◆ **Dataset entries**:
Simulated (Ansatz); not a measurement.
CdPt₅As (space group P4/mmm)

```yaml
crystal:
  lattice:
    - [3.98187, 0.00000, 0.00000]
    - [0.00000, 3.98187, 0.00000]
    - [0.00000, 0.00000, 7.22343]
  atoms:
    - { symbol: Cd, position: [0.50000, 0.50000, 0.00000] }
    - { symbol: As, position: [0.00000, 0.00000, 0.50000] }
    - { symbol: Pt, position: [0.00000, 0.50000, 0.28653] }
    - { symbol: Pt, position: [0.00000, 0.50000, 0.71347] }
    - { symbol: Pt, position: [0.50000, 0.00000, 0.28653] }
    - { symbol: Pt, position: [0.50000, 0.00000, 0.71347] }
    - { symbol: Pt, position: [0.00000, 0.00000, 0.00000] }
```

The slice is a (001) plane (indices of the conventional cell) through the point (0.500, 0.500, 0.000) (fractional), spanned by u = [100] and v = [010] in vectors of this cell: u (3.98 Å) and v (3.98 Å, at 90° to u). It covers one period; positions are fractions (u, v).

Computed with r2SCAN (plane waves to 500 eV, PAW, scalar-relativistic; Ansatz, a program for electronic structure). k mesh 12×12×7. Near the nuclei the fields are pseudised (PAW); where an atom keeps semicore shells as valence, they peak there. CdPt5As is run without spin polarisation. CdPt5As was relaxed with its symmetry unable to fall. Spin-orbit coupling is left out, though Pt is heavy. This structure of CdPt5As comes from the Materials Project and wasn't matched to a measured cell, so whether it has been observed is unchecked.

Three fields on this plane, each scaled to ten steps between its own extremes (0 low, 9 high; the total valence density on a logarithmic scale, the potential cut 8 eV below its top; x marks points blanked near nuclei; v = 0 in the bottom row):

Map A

◆ **Work request**: Return only the stretch of the material above from the line holding "CdPt₅As (space group P4/mmm)" through the line holding "The slice is", copied exactly.

◆ **Task answer**:
CdPt₅As (space group P4/mmm)

```yaml
crystal:
  lattice:
    - [3.98187, 0.00000, 0.00000]
    - [0.00000, 3.98187, 0.00000]
    - [0.00000, 0.00000, 7.22343]
  atoms:
    - { symbol: Cd, position: [0.50000, 0.50000, 0.00000] }
    - { symbol: As, position: [0.00000, 0.00000, 0.50000] }
    - { symbol: Pt, position: [0.00000, 0.50000, 0.28653] }
    - { symbol: Pt, position: [0.00000, 0.50000, 0.71347] }
    - { symbol: Pt, position: [0.50000, 0.00000, 0.28653] }
    - { symbol: Pt, position: [0.50000, 0.00000, 0.71347] }
    - { symbol: Pt, position: [0.00000, 0.00000, 0.00000] }
```

The slice is a (001) plane (indices of the conventional cell) through the point (0.500, 0.500, 0.000) (fractional), spanned by u = [100] and v = [010] in vectors of this cell: u (3.98 Å) and v (3.98 Å, at 90° to u). It covers one period; positions are fractions (u, v).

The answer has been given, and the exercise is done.